— Information given —
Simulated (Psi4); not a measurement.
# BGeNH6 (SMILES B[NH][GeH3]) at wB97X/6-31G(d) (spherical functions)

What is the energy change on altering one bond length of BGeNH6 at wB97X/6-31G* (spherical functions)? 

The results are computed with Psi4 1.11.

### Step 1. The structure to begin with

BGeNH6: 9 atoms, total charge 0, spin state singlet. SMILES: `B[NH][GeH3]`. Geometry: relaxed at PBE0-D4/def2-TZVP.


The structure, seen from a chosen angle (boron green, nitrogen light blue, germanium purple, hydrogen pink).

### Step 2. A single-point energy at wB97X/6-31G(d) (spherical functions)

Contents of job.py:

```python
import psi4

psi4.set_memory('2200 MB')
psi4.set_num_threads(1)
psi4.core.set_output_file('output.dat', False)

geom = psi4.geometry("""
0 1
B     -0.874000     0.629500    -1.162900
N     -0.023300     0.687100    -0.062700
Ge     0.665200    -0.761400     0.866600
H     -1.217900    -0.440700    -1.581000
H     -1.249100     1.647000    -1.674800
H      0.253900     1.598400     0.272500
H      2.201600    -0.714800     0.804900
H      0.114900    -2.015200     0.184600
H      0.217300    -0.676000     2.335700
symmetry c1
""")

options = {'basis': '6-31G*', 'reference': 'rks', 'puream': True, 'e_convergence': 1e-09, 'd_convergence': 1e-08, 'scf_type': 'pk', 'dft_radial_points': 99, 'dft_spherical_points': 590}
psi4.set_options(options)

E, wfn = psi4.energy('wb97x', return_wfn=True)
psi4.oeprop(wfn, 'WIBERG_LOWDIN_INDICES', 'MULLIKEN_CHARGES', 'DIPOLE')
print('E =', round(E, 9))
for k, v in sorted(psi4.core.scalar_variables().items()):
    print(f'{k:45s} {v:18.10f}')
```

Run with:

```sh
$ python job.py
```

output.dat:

— Assignment —
The expected response is the material above given again line by line, from its first line to the line holding "BGeNH6: 9 atoms, total", inclusive.

— Answer space —
Simulated (Psi4); not a measurement.
# BGeNH6 (SMILES B[NH][GeH3]) at wB97X/6-31G(d) (spherical functions)

What is the energy change on altering one bond length of BGeNH6 at wB97X/6-31G* (spherical functions)? 

The results are computed with Psi4 1.11.

### Step 1. The structure to begin with

BGeNH6: 9 atoms, total charge 0, spin state singlet. SMILES: `B[NH][GeH3]`. Geometry: relaxed at PBE0-D4/def2-TZVP.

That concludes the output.